=-=-=
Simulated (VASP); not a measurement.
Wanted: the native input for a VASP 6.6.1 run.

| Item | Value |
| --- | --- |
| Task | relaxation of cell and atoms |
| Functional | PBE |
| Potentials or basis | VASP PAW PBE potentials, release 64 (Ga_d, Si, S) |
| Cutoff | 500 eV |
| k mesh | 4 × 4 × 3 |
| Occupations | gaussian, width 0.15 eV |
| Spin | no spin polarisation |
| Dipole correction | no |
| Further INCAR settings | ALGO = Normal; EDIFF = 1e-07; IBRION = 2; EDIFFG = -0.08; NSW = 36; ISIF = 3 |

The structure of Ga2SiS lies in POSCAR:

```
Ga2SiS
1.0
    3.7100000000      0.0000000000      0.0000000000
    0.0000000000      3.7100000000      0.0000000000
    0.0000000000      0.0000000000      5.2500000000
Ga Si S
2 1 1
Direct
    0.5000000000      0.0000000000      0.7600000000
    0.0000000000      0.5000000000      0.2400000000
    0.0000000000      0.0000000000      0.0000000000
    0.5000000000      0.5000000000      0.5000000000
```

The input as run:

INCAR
=-=-=

TASK ITEM
Above are the records. Print exactly, and only, the lines from the line with "The structure of" to the line with "The input as", both inclusive.

WORKED SOLUTION
The structure of Ga2SiS lies in POSCAR:

```
Ga2SiS
1.0
    3.7100000000      0.0000000000      0.0000000000
    0.0000000000      3.7100000000      0.0000000000
    0.0000000000      0.0000000000      5.2500000000
Ga Si S
2 1 1
Direct
    0.5000000000      0.0000000000      0.7600000000
    0.0000000000      0.5000000000      0.2400000000
    0.0000000000      0.0000000000      0.0000000000
    0.5000000000      0.5000000000      0.5000000000
```

The input as run:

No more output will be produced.